** INFORMATION SHOWN follows **
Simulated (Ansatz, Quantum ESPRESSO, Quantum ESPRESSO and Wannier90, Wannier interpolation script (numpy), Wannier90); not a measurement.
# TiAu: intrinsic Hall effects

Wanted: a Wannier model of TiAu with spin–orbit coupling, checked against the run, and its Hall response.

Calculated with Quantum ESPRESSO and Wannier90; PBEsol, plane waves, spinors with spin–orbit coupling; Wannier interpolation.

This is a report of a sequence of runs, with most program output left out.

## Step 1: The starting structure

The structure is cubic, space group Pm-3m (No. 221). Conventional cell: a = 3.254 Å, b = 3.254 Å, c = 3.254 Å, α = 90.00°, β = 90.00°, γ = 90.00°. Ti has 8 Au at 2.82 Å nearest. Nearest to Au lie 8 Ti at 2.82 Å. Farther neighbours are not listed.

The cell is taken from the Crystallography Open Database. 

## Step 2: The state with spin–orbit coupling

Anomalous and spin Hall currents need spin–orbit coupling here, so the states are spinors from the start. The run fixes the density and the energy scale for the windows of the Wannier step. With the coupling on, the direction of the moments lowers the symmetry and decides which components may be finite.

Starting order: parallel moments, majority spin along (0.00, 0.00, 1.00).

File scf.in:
** End of INFORMATION SHOWN **

[ACTION ITEM]
Referring to the material above, set down exactly the lines between the line with "## Step 2: The state with spin–orbit coupling" and the line with "Starting order: parallel", inclusive, and no other lines.

[RESPONSE BOX]
## Step 2: The state with spin–orbit coupling

Anomalous and spin Hall currents need spin–orbit coupling here, so the states are spinors from the start. The run fixes the density and the energy scale for the windows of the Wannier step. With the coupling on, the direction of the moments lowers the symmetry and decides which components may be finite.

Starting order: parallel moments, majority spin along (0.00, 0.00, 1.00).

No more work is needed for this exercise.